- _ACTION ITEM_:
Every record must be repeated precisely as it stands.

- _MATERIAL SHOWN_:
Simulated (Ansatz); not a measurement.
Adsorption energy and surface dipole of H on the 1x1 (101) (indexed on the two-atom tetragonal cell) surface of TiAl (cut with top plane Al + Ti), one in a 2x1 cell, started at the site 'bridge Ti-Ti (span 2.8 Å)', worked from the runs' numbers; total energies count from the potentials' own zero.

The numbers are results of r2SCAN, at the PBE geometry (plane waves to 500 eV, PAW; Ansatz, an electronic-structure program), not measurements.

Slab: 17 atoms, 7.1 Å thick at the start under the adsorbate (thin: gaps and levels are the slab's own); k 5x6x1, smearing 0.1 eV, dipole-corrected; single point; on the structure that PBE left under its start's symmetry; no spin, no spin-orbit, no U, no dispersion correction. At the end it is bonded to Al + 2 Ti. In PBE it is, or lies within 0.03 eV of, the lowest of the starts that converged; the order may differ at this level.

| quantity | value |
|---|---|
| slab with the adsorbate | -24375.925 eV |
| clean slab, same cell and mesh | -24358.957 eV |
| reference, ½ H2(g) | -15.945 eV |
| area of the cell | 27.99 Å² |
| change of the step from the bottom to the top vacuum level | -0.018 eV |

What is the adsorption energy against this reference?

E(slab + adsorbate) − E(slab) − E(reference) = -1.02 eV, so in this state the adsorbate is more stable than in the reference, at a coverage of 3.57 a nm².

- _WRITTEN SOLUTION_:
Simulated (Ansatz); not a measurement.
Adsorption energy and surface dipole of H on the 1x1 (101) (indexed on the two-atom tetragonal cell) surface of TiAl (cut with top plane Al + Ti), one in a 2x1 cell, started at the site 'bridge Ti-Ti (span 2.8 Å)', worked from the runs' numbers; total energies count from the potentials' own zero.

The numbers are results of r2SCAN, at the PBE geometry (plane waves to 500 eV, PAW; Ansatz, an electronic-structure program), not measurements.

Slab: 17 atoms, 7.1 Å thick at the start under the adsorbate (thin: gaps and levels are the slab's own); k 5x6x1, smearing 0.1 eV, dipole-corrected; single point; on the structure that PBE left under its start's symmetry; no spin, no spin-orbit, no U, no dispersion correction. At the end it is bonded to Al + 2 Ti. In PBE it is, or lies within 0.03 eV of, the lowest of the starts that converged; the order may differ at this level.

| quantity | value |
|---|---|
| slab with the adsorbate | -24375.925 eV |
| clean slab, same cell and mesh | -24358.957 eV |
| reference, ½ H2(g) | -15.945 eV |
| area of the cell | 27.99 Å² |
| change of the step from the bottom to the top vacuum level | -0.018 eV |

What is the adsorption energy against this reference?

E(slab + adsorbate) − E(slab) − E(reference) = -1.02 eV, so in this state the adsorbate is more stable than in the reference, at a coverage of 3.57 a nm².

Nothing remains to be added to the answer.